ASSIGNED TASK => Nothing beyond the line containing "Computed with TDDFT" should be printed; print each line exactly from the first line of the listing below through it.

DATASET EXCERPTS =>
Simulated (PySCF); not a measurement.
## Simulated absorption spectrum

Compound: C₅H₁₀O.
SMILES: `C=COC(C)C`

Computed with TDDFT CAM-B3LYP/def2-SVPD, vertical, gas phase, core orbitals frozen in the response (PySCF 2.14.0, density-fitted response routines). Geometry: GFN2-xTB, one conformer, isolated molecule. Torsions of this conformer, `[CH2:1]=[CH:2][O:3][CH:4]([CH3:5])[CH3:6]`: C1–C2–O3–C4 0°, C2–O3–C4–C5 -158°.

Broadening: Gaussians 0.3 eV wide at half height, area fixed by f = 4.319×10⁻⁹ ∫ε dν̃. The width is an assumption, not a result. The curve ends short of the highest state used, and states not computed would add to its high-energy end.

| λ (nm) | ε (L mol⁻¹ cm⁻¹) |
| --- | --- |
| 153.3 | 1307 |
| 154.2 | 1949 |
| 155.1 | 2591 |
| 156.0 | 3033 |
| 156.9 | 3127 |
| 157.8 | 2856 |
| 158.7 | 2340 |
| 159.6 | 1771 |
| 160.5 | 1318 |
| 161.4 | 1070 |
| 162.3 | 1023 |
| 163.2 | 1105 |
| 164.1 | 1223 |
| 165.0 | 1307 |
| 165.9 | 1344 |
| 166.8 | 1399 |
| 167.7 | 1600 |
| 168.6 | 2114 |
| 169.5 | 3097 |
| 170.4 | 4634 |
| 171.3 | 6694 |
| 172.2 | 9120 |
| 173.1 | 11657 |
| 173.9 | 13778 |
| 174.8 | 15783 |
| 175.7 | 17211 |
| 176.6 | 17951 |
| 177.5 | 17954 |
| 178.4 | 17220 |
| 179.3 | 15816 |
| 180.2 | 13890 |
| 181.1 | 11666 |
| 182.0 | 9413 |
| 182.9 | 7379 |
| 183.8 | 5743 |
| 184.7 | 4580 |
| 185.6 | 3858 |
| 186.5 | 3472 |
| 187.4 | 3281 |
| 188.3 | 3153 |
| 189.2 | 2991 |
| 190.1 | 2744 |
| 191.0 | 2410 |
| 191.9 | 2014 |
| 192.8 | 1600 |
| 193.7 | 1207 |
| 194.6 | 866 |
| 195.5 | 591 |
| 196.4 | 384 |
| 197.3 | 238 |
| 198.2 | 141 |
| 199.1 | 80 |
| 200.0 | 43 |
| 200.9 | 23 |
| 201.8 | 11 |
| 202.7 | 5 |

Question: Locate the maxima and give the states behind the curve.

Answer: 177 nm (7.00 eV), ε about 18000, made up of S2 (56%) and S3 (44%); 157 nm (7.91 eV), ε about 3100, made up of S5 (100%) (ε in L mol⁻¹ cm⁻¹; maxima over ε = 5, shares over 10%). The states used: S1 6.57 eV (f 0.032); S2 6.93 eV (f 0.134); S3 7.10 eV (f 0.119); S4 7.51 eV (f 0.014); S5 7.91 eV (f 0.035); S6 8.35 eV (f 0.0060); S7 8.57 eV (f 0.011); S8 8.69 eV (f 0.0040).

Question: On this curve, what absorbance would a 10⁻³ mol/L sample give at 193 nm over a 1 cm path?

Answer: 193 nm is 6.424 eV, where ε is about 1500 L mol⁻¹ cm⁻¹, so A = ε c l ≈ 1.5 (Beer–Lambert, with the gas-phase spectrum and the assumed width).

ANSWER AREA =>
Simulated (PySCF); not a measurement.
## Simulated absorption spectrum

Compound: C₅H₁₀O.
SMILES: `C=COC(C)C`

Computed with TDDFT CAM-B3LYP/def2-SVPD, vertical, gas phase, core orbitals frozen in the response (PySCF 2.14.0, density-fitted response routines). Geometry: GFN2-xTB, one conformer, isolated molecule. Torsions of this conformer, `[CH2:1]=[CH:2][O:3][CH:4]([CH3:5])[CH3:6]`: C1–C2–O3–C4 0°, C2–O3–C4–C5 -158°.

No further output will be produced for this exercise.